◇ ◇ ◇ ◇ ◇ ◇ ◇
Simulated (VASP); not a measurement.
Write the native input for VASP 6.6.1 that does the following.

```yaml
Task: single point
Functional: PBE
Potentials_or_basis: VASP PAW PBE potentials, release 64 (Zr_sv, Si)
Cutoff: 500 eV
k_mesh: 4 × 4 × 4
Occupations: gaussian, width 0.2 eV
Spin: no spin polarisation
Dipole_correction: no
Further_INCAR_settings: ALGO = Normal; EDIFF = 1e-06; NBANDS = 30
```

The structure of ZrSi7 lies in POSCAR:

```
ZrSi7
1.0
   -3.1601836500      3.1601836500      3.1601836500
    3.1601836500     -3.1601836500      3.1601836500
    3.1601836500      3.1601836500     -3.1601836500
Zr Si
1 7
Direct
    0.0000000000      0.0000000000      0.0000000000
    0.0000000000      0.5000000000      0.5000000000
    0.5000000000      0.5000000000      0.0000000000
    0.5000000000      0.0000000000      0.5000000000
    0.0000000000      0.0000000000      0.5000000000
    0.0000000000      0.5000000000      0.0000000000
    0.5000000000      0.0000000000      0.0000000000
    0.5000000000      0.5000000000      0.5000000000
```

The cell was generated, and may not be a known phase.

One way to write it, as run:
◇ ◇ ◇ ◇ ◇ ◇ ◇

• [EXERCISE]
The expected output is exactly the lines of the listing above between the line holding "The structure of" and the line holding "The cell was", inclusive.

• [EXERCISE OUTPUT]
The structure of ZrSi7 lies in POSCAR:

```
ZrSi7
1.0
   -3.1601836500      3.1601836500      3.1601836500
    3.1601836500     -3.1601836500      3.1601836500
    3.1601836500      3.1601836500     -3.1601836500
Zr Si
1 7
Direct
    0.0000000000      0.0000000000      0.0000000000
    0.0000000000      0.5000000000      0.5000000000
    0.5000000000      0.5000000000      0.0000000000
    0.5000000000      0.0000000000      0.5000000000
    0.0000000000      0.0000000000      0.5000000000
    0.0000000000      0.5000000000      0.0000000000
    0.5000000000      0.0000000000      0.0000000000
    0.5000000000      0.5000000000      0.5000000000
```

The cell was generated, and may not be a known phase.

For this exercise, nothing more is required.